▶ [ASSIGNMENT] Quote the listing below word for word, stopping after the line that contains "The device is".

--- RECORD EXCERPTS Enclosed Below ---
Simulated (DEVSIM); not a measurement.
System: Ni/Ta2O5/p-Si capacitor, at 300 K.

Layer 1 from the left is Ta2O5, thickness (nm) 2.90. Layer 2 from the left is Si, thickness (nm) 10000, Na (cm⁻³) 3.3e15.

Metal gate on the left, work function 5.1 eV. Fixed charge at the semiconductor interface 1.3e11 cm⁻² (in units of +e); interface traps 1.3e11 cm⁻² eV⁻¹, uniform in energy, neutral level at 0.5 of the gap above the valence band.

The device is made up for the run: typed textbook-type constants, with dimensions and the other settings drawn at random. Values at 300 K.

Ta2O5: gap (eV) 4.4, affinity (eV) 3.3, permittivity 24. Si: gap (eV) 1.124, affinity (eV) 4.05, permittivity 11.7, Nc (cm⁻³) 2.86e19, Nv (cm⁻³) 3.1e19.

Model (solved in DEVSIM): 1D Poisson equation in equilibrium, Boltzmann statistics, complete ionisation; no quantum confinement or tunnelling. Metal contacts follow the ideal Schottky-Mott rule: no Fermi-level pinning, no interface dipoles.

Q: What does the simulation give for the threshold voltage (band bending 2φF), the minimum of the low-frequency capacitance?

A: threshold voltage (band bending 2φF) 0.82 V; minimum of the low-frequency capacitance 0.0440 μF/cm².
--- End of Enclosed RECORD EXCERPTS ---

▶ [WRITTEN ANSWER]
Simulated (DEVSIM); not a measurement.
System: Ni/Ta2O5/p-Si capacitor, at 300 K.

Layer 1 from the left is Ta2O5, thickness (nm) 2.90. Layer 2 from the left is Si, thickness (nm) 10000, Na (cm⁻³) 3.3e15.

Metal gate on the left, work function 5.1 eV. Fixed charge at the semiconductor interface 1.3e11 cm⁻² (in units of +e); interface traps 1.3e11 cm⁻² eV⁻¹, uniform in energy, neutral level at 0.5 of the gap above the valence band.

The device is made up for the run: typed textbook-type constants, with dimensions and the other settings drawn at random. Values at 300 K.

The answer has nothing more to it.